⟨

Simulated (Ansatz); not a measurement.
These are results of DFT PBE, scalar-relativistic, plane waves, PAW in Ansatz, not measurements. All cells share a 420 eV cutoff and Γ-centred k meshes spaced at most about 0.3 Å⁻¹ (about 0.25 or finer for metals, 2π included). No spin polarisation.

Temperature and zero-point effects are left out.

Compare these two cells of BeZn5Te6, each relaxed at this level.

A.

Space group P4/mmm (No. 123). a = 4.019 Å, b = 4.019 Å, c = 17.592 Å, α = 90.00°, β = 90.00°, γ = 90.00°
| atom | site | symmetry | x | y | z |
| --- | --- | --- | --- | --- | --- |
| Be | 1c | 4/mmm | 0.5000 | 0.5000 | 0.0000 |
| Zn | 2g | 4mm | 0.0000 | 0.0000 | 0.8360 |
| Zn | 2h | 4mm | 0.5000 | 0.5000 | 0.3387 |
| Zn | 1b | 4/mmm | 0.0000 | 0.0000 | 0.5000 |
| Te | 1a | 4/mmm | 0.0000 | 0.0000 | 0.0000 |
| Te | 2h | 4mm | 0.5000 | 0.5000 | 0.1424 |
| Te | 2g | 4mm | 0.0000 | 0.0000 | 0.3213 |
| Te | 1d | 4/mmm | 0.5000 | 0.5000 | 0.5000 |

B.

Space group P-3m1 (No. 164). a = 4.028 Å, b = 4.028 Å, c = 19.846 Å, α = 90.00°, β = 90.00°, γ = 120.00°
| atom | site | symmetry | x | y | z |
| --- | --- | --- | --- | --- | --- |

⟩

_Action item_.
In full and without alteration, transcribe the listing above.

_Response box_.
Simulated (Ansatz); not a measurement.
These are results of DFT PBE, scalar-relativistic, plane waves, PAW in Ansatz, not measurements. All cells share a 420 eV cutoff and Γ-centred k meshes spaced at most about 0.3 Å⁻¹ (about 0.25 or finer for metals, 2π included). No spin polarisation.

Temperature and zero-point effects are left out.

Compare these two cells of BeZn5Te6, each relaxed at this level.

A.

Space group P4/mmm (No. 123). a = 4.019 Å, b = 4.019 Å, c = 17.592 Å, α = 90.00°, β = 90.00°, γ = 90.00°
| atom | site | symmetry | x | y | z |
| --- | --- | --- | --- | --- | --- |
| Be | 1c | 4/mmm | 0.5000 | 0.5000 | 0.0000 |
| Zn | 2g | 4mm | 0.0000 | 0.0000 | 0.8360 |
| Zn | 2h | 4mm | 0.5000 | 0.5000 | 0.3387 |
| Zn | 1b | 4/mmm | 0.0000 | 0.0000 | 0.5000 |
| Te | 1a | 4/mmm | 0.0000 | 0.0000 | 0.0000 |
| Te | 2h | 4mm | 0.5000 | 0.5000 | 0.1424 |
| Te | 2g | 4mm | 0.0000 | 0.0000 | 0.3213 |
| Te | 1d | 4/mmm | 0.5000 | 0.5000 | 0.5000 |

B.

Space group P-3m1 (No. 164). a = 4.028 Å, b = 4.028 Å, c = 19.846 Å, α = 90.00°, β = 90.00°, γ = 120.00°
| atom | site | symmetry | x | y | z |
| --- | --- | --- | --- | --- | --- |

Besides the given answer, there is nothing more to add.